▶ [Assignment] Print out the entries exactly, and include each one.

▶ [Data records]
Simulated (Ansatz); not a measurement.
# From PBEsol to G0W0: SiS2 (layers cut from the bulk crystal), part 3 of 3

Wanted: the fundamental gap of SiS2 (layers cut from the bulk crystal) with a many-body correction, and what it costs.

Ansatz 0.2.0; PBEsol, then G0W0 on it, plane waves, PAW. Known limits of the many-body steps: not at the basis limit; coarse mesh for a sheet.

▶ [Response area]
Simulated (Ansatz); not a measurement.
# From PBEsol to G0W0: SiS2 (layers cut from the bulk crystal), part 3 of 3

Wanted: the fundamental gap of SiS2 (layers cut from the bulk crystal) with a many-body correction, and what it costs.

Ansatz 0.2.0; PBEsol, then G0W0 on it, plane waves, PAW. Known limits of the many-body steps: not at the basis limit; coarse mesh for a sheet.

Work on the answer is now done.